## Assignment:
Replicate the data exactly, every line included.

□ □ □ □ □
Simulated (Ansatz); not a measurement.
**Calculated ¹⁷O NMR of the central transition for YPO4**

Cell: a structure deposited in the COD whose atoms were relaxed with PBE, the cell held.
□ □ □ □ □

## Task response:
Simulated (Ansatz); not a measurement.
**Calculated ¹⁷O NMR of the central transition for YPO4**

Cell: a structure deposited in the COD whose atoms were relaxed with PBE, the cell held.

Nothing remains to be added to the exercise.